#### Work instruction:
Up to and including the line with "### What do", please set down the entries below exactly, starting from the first line.

#### Supplied records:
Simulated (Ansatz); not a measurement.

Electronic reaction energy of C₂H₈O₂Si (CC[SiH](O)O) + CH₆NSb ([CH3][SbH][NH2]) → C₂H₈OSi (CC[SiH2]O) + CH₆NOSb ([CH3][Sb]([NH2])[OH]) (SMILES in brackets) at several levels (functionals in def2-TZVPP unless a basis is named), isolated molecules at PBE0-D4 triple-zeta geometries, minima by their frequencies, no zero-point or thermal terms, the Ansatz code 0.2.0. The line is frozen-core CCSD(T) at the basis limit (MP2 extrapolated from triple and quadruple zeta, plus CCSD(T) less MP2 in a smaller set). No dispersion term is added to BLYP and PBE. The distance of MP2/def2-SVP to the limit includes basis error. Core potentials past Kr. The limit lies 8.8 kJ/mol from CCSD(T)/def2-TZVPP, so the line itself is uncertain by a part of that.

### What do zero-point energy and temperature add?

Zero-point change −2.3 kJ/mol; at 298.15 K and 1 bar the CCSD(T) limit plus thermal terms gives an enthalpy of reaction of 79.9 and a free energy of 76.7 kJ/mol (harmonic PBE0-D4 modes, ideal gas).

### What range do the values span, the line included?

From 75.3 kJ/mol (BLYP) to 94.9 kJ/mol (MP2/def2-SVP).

#### Exercise solution:
Simulated (Ansatz); not a measurement.

Electronic reaction energy of C₂H₈O₂Si (CC[SiH](O)O) + CH₆NSb ([CH3][SbH][NH2]) → C₂H₈OSi (CC[SiH2]O) + CH₆NOSb ([CH3][Sb]([NH2])[OH]) (SMILES in brackets) at several levels (functionals in def2-TZVPP unless a basis is named), isolated molecules at PBE0-D4 triple-zeta geometries, minima by their frequencies, no zero-point or thermal terms, the Ansatz code 0.2.0. The line is frozen-core CCSD(T) at the basis limit (MP2 extrapolated from triple and quadruple zeta, plus CCSD(T) less MP2 in a smaller set). No dispersion term is added to BLYP and PBE. The distance of MP2/def2-SVP to the limit includes basis error. Core potentials past Kr. The limit lies 8.8 kJ/mol from CCSD(T)/def2-TZVPP, so the line itself is uncertain by a part of that.

### What do zero-point energy and temperature add?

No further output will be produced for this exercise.